Exercise —
The answer is a stretch of the material below, returned exactly: the line containing "The task: relax", the line containing "### Step 1. Starting point", and all lines between.

━━━ Record extracts

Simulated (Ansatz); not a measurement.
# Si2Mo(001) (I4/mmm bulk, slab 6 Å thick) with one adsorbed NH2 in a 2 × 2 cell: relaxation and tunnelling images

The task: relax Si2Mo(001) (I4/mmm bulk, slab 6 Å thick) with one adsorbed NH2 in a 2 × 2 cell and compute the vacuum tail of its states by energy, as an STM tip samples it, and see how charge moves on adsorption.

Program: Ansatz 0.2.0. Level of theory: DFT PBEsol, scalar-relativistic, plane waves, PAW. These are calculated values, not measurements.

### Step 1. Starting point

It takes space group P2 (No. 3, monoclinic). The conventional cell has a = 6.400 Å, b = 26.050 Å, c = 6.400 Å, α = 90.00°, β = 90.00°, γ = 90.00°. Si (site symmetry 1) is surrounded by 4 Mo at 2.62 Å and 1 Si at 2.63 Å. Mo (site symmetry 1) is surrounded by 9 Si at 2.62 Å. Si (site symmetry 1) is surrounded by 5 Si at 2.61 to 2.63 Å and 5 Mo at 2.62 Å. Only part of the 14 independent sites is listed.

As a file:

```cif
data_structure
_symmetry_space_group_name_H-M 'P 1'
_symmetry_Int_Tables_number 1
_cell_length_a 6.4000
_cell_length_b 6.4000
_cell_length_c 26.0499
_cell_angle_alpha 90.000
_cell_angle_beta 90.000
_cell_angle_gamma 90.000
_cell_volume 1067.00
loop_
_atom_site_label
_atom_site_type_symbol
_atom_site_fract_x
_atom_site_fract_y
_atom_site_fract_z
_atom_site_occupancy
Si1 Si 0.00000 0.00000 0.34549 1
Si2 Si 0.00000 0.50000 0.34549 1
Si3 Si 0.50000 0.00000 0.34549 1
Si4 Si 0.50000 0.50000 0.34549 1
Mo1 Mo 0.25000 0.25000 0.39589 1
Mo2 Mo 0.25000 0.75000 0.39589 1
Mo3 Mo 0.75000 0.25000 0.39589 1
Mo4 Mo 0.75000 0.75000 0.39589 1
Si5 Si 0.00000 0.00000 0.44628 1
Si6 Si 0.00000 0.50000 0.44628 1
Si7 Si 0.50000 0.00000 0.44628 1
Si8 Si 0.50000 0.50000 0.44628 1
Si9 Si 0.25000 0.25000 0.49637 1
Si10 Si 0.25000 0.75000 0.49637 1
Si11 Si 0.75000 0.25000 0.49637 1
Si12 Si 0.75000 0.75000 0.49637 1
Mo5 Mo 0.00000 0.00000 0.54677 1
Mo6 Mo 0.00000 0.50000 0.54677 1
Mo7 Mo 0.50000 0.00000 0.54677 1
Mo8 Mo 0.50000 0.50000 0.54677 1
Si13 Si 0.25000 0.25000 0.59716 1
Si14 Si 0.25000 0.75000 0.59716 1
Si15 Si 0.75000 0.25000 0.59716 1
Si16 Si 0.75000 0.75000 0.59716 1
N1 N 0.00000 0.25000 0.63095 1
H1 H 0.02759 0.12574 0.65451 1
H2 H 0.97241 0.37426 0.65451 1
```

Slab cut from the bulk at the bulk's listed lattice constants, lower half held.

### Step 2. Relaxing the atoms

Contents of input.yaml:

━━━━━━

Response —
The task: relax Si2Mo(001) (I4/mmm bulk, slab 6 Å thick) with one adsorbed NH2 in a 2 × 2 cell and compute the vacuum tail of its states by energy, as an STM tip samples it, and see how charge moves on adsorption.

Program: Ansatz 0.2.0. Level of theory: DFT PBEsol, scalar-relativistic, plane waves, PAW. These are calculated values, not measurements.

### Step 1. Starting point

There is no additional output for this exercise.